Work request. All lines before the one containing "Calculation: PBE (plane", plus that line itself, are to be printed exactly as they appear below.

The data.
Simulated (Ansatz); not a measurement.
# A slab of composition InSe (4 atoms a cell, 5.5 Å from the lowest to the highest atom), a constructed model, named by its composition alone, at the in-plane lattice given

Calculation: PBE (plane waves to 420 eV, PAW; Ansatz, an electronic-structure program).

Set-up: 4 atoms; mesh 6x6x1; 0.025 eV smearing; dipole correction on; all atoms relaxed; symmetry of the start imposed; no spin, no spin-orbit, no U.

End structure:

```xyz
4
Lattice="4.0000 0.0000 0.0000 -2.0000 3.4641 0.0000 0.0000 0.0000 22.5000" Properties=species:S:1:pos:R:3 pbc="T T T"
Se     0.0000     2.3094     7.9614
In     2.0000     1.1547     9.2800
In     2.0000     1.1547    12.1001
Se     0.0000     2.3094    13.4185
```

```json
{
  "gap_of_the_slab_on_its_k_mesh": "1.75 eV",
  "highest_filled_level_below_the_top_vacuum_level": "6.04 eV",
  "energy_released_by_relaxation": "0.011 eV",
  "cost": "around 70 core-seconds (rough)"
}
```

Answer section.
Simulated (Ansatz); not a measurement.
# A slab of composition InSe (4 atoms a cell, 5.5 Å from the lowest to the highest atom), a constructed model, named by its composition alone, at the in-plane lattice given

Calculation: PBE (plane waves to 420 eV, PAW; Ansatz, an electronic-structure program).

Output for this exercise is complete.